• **BRIEF**
The complete set of records below must be repeated precisely as given.

• **GIVEN RECORDS**
______________________________
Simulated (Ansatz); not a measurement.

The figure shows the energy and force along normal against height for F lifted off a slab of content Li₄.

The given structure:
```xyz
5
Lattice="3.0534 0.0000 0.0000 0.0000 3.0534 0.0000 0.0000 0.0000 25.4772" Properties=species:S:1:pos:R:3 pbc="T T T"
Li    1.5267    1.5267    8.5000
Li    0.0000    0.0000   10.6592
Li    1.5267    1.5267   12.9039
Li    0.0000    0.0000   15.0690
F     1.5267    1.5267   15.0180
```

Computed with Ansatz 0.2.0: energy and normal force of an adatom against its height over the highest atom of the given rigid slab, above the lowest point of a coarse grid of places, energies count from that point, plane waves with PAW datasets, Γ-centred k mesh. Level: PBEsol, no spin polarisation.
______________________________

• **EXERCISE ANSWER**
Simulated (Ansatz); not a measurement.

The figure shows the energy and force along normal against height for F lifted off a slab of content Li₄.

The given structure:
```xyz
5
Lattice="3.0534 0.0000 0.0000 0.0000 3.0534 0.0000 0.0000 0.0000 25.4772" Properties=species:S:1:pos:R:3 pbc="T T T"
Li    1.5267    1.5267    8.5000
Li    0.0000    0.0000   10.6592
Li    1.5267    1.5267   12.9039
Li    0.0000    0.0000   15.0690
F     1.5267    1.5267   15.0180
```

Computed with Ansatz 0.2.0: energy and normal force of an adatom against its height over the highest atom of the given rigid slab, above the lowest point of a coarse grid of places, energies count from that point, plane waves with PAW datasets, Γ-centred k mesh. Level: PBEsol, no spin polarisation.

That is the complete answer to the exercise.